Supplied data below:
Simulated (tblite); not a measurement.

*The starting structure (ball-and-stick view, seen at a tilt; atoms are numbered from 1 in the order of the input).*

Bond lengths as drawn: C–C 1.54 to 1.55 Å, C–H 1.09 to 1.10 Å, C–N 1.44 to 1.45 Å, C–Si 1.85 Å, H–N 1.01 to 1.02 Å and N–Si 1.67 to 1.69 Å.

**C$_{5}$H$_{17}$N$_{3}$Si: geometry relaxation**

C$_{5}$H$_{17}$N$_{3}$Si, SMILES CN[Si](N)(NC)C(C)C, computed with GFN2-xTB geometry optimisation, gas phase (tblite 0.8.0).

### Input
End of Supplied data.

_Brief_
In full and without alteration, reproduce the records above.

_Written reply_
Simulated (tblite); not a measurement.

*The starting structure (ball-and-stick view, seen at a tilt; atoms are numbered from 1 in the order of the input).*

Bond lengths as drawn: C–C 1.54 to 1.55 Å, C–H 1.09 to 1.10 Å, C–N 1.44 to 1.45 Å, C–Si 1.85 Å, H–N 1.01 to 1.02 Å and N–Si 1.67 to 1.69 Å.

**C$_{5}$H$_{17}$N$_{3}$Si: geometry relaxation**

C$_{5}$H$_{17}$N$_{3}$Si, SMILES CN[Si](N)(NC)C(C)C, computed with GFN2-xTB geometry optimisation, gas phase (tblite 0.8.0).

### Input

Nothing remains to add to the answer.